# REQUIRED ACTION:
Extract all data as written.

# GIVEN RECORDS:
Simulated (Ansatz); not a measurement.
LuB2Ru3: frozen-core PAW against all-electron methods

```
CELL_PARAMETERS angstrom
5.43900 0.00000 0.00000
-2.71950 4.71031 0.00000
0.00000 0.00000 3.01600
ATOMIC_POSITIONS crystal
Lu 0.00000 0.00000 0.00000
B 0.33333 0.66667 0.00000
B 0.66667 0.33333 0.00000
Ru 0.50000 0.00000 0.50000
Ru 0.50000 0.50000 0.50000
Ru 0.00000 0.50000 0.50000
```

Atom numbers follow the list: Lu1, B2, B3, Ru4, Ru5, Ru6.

# TASK OUTPUT:
Simulated (Ansatz); not a measurement.
LuB2Ru3: frozen-core PAW against all-electron methods

```
CELL_PARAMETERS angstrom
5.43900 0.00000 0.00000
-2.71950 4.71031 0.00000
0.00000 0.00000 3.01600
ATOMIC_POSITIONS crystal
Lu 0.00000 0.00000 0.00000
B 0.33333 0.66667 0.00000
B 0.66667 0.33333 0.00000
Ru 0.50000 0.00000 0.50000
Ru 0.50000 0.50000 0.50000
Ru 0.00000 0.50000 0.50000
```

Atom numbers follow the list: Lu1, B2, B3, Ru4, Ru5, Ru6.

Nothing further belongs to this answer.